◆ ◆ ◆ ◆ ◆

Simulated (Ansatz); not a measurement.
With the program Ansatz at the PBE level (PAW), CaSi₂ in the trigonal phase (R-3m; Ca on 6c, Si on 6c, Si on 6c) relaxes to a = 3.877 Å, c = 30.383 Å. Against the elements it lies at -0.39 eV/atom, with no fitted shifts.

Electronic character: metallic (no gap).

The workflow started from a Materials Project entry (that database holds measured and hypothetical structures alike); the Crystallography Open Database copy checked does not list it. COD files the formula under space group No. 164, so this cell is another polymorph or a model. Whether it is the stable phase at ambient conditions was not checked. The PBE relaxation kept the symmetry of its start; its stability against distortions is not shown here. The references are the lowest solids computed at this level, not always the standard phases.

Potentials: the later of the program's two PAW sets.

◆ ◆ ◆ ◆ ◆

**Assigned task**
For the records above, restate every line word for word.

**Exercise answer**
Simulated (Ansatz); not a measurement.
With the program Ansatz at the PBE level (PAW), CaSi₂ in the trigonal phase (R-3m; Ca on 6c, Si on 6c, Si on 6c) relaxes to a = 3.877 Å, c = 30.383 Å. Against the elements it lies at -0.39 eV/atom, with no fitted shifts.

Electronic character: metallic (no gap).

The workflow started from a Materials Project entry (that database holds measured and hypothetical structures alike); the Crystallography Open Database copy checked does not list it. COD files the formula under space group No. 164, so this cell is another polymorph or a model. Whether it is the stable phase at ambient conditions was not checked. The PBE relaxation kept the symmetry of its start; its stability against distortions is not shown here. The references are the lowest solids computed at this level, not always the standard phases.

Potentials: the later of the program's two PAW sets.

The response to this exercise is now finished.